◆ **Assignment**: Output must match the data below exactly from its first line through the line that contains "A dash marks", with no other line.

▬▬▬▬▬▬

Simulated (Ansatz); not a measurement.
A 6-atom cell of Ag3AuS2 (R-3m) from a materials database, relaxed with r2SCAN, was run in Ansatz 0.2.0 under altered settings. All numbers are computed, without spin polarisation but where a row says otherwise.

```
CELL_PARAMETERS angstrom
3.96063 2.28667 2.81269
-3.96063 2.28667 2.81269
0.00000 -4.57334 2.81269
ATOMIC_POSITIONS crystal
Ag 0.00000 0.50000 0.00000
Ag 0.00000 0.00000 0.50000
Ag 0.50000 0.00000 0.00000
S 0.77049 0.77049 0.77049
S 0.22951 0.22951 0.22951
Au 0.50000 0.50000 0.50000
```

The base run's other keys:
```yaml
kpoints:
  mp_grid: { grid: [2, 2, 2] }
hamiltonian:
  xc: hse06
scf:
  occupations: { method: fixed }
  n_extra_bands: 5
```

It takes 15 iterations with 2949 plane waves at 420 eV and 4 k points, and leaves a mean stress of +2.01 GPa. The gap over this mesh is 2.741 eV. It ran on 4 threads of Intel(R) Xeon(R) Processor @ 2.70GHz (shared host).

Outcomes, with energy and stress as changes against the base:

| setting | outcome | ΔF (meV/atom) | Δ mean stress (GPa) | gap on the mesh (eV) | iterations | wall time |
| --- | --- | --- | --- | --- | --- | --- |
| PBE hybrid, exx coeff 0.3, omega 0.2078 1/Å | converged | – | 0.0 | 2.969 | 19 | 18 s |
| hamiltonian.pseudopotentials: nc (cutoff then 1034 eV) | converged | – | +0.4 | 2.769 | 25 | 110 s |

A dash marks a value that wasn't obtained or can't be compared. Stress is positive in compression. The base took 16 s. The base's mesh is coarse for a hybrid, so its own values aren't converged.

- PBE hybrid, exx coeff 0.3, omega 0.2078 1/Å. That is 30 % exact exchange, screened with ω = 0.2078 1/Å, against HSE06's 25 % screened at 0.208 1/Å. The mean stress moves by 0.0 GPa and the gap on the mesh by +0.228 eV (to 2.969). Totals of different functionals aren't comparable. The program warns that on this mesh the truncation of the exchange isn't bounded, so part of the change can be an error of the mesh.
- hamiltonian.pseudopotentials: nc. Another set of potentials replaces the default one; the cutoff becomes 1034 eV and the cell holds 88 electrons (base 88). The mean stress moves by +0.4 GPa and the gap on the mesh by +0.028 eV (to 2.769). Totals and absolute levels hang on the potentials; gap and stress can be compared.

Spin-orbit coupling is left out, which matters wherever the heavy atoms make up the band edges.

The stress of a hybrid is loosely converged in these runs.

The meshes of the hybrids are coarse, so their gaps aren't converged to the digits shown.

▬▬▬▬▬▬

◆ **Exercise solution**:
Simulated (Ansatz); not a measurement.
A 6-atom cell of Ag3AuS2 (R-3m) from a materials database, relaxed with r2SCAN, was run in Ansatz 0.2.0 under altered settings. All numbers are computed, without spin polarisation but where a row says otherwise.

```
CELL_PARAMETERS angstrom
3.96063 2.28667 2.81269
-3.96063 2.28667 2.81269
0.00000 -4.57334 2.81269
ATOMIC_POSITIONS crystal
Ag 0.00000 0.50000 0.00000
Ag 0.00000 0.00000 0.50000
Ag 0.50000 0.00000 0.00000
S 0.77049 0.77049 0.77049
S 0.22951 0.22951 0.22951
Au 0.50000 0.50000 0.50000
```

The base run's other keys:
```yaml
kpoints:
  mp_grid: { grid: [2, 2, 2] }
hamiltonian:
  xc: hse06
scf:
  occupations: { method: fixed }
  n_extra_bands: 5
```

It takes 15 iterations with 2949 plane waves at 420 eV and 4 k points, and leaves a mean stress of +2.01 GPa. The gap over this mesh is 2.741 eV. It ran on 4 threads of Intel(R) Xeon(R) Processor @ 2.70GHz (shared host).

Outcomes, with energy and stress as changes against the base:

| setting | outcome | ΔF (meV/atom) | Δ mean stress (GPa) | gap on the mesh (eV) | iterations | wall time |
| --- | --- | --- | --- | --- | --- | --- |
| PBE hybrid, exx coeff 0.3, omega 0.2078 1/Å | converged | – | 0.0 | 2.969 | 19 | 18 s |
| hamiltonian.pseudopotentials: nc (cutoff then 1034 eV) | converged | – | +0.4 | 2.769 | 25 | 110 s |

A dash marks a value that wasn't obtained or can't be compared. Stress is positive in compression. The base took 16 s. The base's mesh is coarse for a hybrid, so its own values aren't converged.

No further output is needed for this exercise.